+++ DATASET RECORDS
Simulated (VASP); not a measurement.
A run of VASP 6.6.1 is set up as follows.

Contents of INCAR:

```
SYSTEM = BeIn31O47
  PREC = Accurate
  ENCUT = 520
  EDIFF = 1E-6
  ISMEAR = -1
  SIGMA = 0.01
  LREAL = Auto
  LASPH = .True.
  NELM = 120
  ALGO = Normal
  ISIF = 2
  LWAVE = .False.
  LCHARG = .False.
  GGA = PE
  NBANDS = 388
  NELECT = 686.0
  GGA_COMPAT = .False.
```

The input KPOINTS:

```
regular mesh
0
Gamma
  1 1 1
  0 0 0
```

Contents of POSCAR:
++++++

REQUIREMENT>
Restate all of the material above exactly as written.

TASK OUTPUT>
Simulated (VASP); not a measurement.
A run of VASP 6.6.1 is set up as follows.

Contents of INCAR:

```
SYSTEM = BeIn31O47
  PREC = Accurate
  ENCUT = 520
  EDIFF = 1E-6
  ISMEAR = -1
  SIGMA = 0.01
  LREAL = Auto
  LASPH = .True.
  NELM = 120
  ALGO = Normal
  ISIF = 2
  LWAVE = .False.
  LCHARG = .False.
  GGA = PE
  NBANDS = 388
  NELECT = 686.0
  GGA_COMPAT = .False.
```

The input KPOINTS:

```
regular mesh
0
Gamma
  1 1 1
  0 0 0
```

Contents of POSCAR:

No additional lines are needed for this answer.